=== Begin Enclosure ===
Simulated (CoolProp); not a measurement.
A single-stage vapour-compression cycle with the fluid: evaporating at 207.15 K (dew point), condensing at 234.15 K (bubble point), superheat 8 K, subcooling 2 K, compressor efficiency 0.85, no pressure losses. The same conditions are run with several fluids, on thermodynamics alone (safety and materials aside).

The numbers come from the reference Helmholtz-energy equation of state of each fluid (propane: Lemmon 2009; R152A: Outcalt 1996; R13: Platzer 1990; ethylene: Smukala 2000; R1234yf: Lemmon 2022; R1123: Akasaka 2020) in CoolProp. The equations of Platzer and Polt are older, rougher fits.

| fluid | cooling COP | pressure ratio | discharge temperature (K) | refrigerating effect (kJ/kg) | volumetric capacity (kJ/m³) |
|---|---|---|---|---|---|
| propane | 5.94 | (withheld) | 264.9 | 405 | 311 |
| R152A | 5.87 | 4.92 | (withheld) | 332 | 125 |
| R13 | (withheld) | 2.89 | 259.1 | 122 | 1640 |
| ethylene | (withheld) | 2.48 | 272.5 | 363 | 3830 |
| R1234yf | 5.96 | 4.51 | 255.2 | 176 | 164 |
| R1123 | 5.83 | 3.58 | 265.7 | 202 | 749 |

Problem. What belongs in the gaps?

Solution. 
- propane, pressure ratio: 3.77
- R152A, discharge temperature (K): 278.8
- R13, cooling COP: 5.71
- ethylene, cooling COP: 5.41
=== End Enclosure ===

Requirement:
Set down the data in full, word for word.

Exercise response:
Simulated (CoolProp); not a measurement.
A single-stage vapour-compression cycle with the fluid: evaporating at 207.15 K (dew point), condensing at 234.15 K (bubble point), superheat 8 K, subcooling 2 K, compressor efficiency 0.85, no pressure losses. The same conditions are run with several fluids, on thermodynamics alone (safety and materials aside).

The numbers come from the reference Helmholtz-energy equation of state of each fluid (propane: Lemmon 2009; R152A: Outcalt 1996; R13: Platzer 1990; ethylene: Smukala 2000; R1234yf: Lemmon 2022; R1123: Akasaka 2020) in CoolProp. The equations of Platzer and Polt are older, rougher fits.

| fluid | cooling COP | pressure ratio | discharge temperature (K) | refrigerating effect (kJ/kg) | volumetric capacity (kJ/m³) |
|---|---|---|---|---|---|
| propane | 5.94 | (withheld) | 264.9 | 405 | 311 |
| R152A | 5.87 | 4.92 | (withheld) | 332 | 125 |
| R13 | (withheld) | 2.89 | 259.1 | 122 | 1640 |
| ethylene | (withheld) | 2.48 | 272.5 | 363 | 3830 |
| R1234yf | 5.96 | 4.51 | 255.2 | 176 | 164 |
| R1123 | 5.83 | 3.58 | 265.7 | 202 | 749 |

Problem. What belongs in the gaps?

Solution. 
- propane, pressure ratio: 3.77
- R152A, discharge temperature (K): 278.8
- R13, cooling COP: 5.71
- ethylene, cooling COP: 5.41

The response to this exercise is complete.